DATASET RECORDS:
···

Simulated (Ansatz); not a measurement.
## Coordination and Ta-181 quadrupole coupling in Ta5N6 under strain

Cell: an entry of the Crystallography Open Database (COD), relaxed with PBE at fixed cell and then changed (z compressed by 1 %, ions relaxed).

···

WORK ITEM: In full and without alteration, copy the entries.

TASK RESPONSE:
Simulated (Ansatz); not a measurement.
## Coordination and Ta-181 quadrupole coupling in Ta5N6 under strain

Cell: an entry of the Crystallography Open Database (COD), relaxed with PBE at fixed cell and then changed (z compressed by 1 %, ions relaxed).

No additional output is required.